#### Source data ####

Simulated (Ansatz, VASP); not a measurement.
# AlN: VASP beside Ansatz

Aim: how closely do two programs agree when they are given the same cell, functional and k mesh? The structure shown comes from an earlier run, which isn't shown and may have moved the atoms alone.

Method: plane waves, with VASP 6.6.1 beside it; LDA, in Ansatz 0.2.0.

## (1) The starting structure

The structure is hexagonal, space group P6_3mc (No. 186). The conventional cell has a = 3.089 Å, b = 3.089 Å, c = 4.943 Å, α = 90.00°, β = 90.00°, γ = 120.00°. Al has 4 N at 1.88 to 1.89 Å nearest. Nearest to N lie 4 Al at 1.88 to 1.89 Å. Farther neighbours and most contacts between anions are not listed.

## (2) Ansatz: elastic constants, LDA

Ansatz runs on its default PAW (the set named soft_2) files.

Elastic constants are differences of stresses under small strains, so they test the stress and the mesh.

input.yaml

####

Return everything in the records. Keep each line exactly as written.

Simulated (Ansatz, VASP); not a measurement.
# AlN: VASP beside Ansatz

Aim: how closely do two programs agree when they are given the same cell, functional and k mesh? The structure shown comes from an earlier run, which isn't shown and may have moved the atoms alone.

Method: plane waves, with VASP 6.6.1 beside it; LDA, in Ansatz 0.2.0.

## (1) The starting structure

The structure is hexagonal, space group P6_3mc (No. 186). The conventional cell has a = 3.089 Å, b = 3.089 Å, c = 4.943 Å, α = 90.00°, β = 90.00°, γ = 120.00°. Al has 4 N at 1.88 to 1.89 Å nearest. Nearest to N lie 4 Al at 1.88 to 1.89 Å. Farther neighbours and most contacts between anions are not listed.

## (2) Ansatz: elastic constants, LDA

Ansatz runs on its default PAW (the set named soft_2) files.

Elastic constants are differences of stresses under small strains, so they test the stress and the mesh.

input.yaml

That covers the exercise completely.